▶ **PROVIDED INFORMATION**:
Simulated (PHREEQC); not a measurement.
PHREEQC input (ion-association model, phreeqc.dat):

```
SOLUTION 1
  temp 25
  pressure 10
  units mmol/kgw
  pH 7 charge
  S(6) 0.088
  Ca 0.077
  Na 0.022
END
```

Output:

▶ **ASSIGNED TASK**: Now write the data shown above out again, word for word.

▶ **EXERCISE ANSWER**:
Simulated (PHREEQC); not a measurement.
PHREEQC input (ion-association model, phreeqc.dat):

```
SOLUTION 1
  temp 25
  pressure 10
  units mmol/kgw
  pH 7 charge
  S(6) 0.088
  Ca 0.077
  Na 0.022
END
```

Output:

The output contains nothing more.